== Data ==
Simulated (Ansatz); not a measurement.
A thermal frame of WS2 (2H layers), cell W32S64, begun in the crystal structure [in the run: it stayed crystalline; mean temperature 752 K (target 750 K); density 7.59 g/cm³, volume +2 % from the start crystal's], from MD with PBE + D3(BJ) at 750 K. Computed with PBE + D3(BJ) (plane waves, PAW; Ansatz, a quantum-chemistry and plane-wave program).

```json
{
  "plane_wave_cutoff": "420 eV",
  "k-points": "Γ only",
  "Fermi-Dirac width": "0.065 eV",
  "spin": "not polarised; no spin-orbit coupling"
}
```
===

■ Assignment
Give back every line of the material, exactly as written.

■ Written solution
Simulated (Ansatz); not a measurement.
A thermal frame of WS2 (2H layers), cell W32S64, begun in the crystal structure [in the run: it stayed crystalline; mean temperature 752 K (target 750 K); density 7.59 g/cm³, volume +2 % from the start crystal's], from MD with PBE + D3(BJ) at 750 K. Computed with PBE + D3(BJ) (plane waves, PAW; Ansatz, a quantum-chemistry and plane-wave program).

```json
{
  "plane_wave_cutoff": "420 eV",
  "k-points": "Γ only",
  "Fermi-Dirac width": "0.065 eV",
  "spin": "not polarised; no spin-orbit coupling"
}
```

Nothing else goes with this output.